* _REQUIREMENT_: Print out the entries, word for word.

* _EXCERPTED DATA_:
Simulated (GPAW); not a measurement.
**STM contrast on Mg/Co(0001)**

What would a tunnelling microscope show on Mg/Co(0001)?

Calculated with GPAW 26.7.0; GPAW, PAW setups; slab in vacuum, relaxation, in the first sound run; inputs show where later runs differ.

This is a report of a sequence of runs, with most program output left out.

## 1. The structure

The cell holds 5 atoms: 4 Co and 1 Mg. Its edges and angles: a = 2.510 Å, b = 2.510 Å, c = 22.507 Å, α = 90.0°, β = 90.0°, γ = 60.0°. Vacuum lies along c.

* _TASK RESPONSE_:
Simulated (GPAW); not a measurement.
**STM contrast on Mg/Co(0001)**

What would a tunnelling microscope show on Mg/Co(0001)?

Calculated with GPAW 26.7.0; GPAW, PAW setups; slab in vacuum, relaxation, in the first sound run; inputs show where later runs differ.

This is a report of a sequence of runs, with most program output left out.

## 1. The structure

The cell holds 5 atoms: 4 Co and 1 Mg. Its edges and angles: a = 2.510 Å, b = 2.510 Å, c = 22.507 Å, α = 90.0°, β = 90.0°, γ = 60.0°. Vacuum lies along c.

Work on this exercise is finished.